ASSIGNED TASK » Copy the records exactly. Include every line.

DATA EXTRACTS »
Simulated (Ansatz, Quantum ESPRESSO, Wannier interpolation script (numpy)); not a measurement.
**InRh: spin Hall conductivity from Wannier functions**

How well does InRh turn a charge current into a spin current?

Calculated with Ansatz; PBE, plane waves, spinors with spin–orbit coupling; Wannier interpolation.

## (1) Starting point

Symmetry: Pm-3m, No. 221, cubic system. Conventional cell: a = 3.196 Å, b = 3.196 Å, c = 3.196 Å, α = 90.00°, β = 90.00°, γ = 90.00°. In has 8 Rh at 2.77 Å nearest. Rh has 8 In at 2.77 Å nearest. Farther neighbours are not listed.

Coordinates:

EXERCISE SOLUTION »
Simulated (Ansatz, Quantum ESPRESSO, Wannier interpolation script (numpy)); not a measurement.
**InRh: spin Hall conductivity from Wannier functions**

How well does InRh turn a charge current into a spin current?

Calculated with Ansatz; PBE, plane waves, spinors with spin–orbit coupling; Wannier interpolation.

## (1) Starting point

Symmetry: Pm-3m, No. 221, cubic system. Conventional cell: a = 3.196 Å, b = 3.196 Å, c = 3.196 Å, α = 90.00°, β = 90.00°, γ = 90.00°. In has 8 Rh at 2.77 Å nearest. Rh has 8 In at 2.77 Å nearest. Farther neighbours are not listed.

Coordinates:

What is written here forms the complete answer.